** Supplied material follows **

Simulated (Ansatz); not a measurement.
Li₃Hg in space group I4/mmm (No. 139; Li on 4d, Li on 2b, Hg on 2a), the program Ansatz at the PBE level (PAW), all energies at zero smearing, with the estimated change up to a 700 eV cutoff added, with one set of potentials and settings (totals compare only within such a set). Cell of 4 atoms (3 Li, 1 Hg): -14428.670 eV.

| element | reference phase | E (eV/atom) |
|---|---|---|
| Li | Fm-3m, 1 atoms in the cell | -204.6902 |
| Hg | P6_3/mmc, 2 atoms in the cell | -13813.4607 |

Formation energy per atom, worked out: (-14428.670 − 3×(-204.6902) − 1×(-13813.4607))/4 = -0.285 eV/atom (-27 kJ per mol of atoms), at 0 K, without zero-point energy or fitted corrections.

** End of Supplied material **

— Requirement —
The output should be a character-exact copy of all entries.

— Exercise result —
Simulated (Ansatz); not a measurement.
Li₃Hg in space group I4/mmm (No. 139; Li on 4d, Li on 2b, Hg on 2a), the program Ansatz at the PBE level (PAW), all energies at zero smearing, with the estimated change up to a 700 eV cutoff added, with one set of potentials and settings (totals compare only within such a set). Cell of 4 atoms (3 Li, 1 Hg): -14428.670 eV.

| element | reference phase | E (eV/atom) |
|---|---|---|
| Li | Fm-3m, 1 atoms in the cell | -204.6902 |
| Hg | P6_3/mmc, 2 atoms in the cell | -13813.4607 |

Formation energy per atom, worked out: (-14428.670 − 3×(-204.6902) − 1×(-13813.4607))/4 = -0.285 eV/atom (-27 kJ per mol of atoms), at 0 K, without zero-point energy or fitted corrections.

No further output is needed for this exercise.